**Data section**
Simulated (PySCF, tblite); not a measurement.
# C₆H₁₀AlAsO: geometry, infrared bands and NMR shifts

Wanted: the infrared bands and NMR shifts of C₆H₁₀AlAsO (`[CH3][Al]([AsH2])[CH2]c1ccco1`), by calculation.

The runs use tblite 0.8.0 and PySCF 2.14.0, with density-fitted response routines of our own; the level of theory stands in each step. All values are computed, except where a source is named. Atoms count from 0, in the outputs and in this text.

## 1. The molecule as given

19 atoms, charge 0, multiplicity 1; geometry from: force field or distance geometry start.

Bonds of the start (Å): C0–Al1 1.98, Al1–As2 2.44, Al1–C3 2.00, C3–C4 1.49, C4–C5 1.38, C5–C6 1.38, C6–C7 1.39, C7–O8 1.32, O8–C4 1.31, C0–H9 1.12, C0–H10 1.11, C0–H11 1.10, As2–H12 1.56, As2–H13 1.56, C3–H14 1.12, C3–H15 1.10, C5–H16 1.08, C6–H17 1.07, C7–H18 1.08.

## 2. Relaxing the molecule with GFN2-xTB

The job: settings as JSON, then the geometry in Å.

**Brief**
Repeat the material word for word, leaving out no line.

**Written solution**
Simulated (PySCF, tblite); not a measurement.
# C₆H₁₀AlAsO: geometry, infrared bands and NMR shifts

Wanted: the infrared bands and NMR shifts of C₆H₁₀AlAsO (`[CH3][Al]([AsH2])[CH2]c1ccco1`), by calculation.

The runs use tblite 0.8.0 and PySCF 2.14.0, with density-fitted response routines of our own; the level of theory stands in each step. All values are computed, except where a source is named. Atoms count from 0, in the outputs and in this text.

## 1. The molecule as given

19 atoms, charge 0, multiplicity 1; geometry from: force field or distance geometry start.

Bonds of the start (Å): C0–Al1 1.98, Al1–As2 2.44, Al1–C3 2.00, C3–C4 1.49, C4–C5 1.38, C5–C6 1.38, C6–C7 1.39, C7–O8 1.32, O8–C4 1.31, C0–H9 1.12, C0–H10 1.11, C0–H11 1.10, As2–H12 1.56, As2–H13 1.56, C3–H14 1.12, C3–H15 1.10, C5–H16 1.08, C6–H17 1.07, C7–H18 1.08.

## 2. Relaxing the molecule with GFN2-xTB

The job: settings as JSON, then the geometry in Å.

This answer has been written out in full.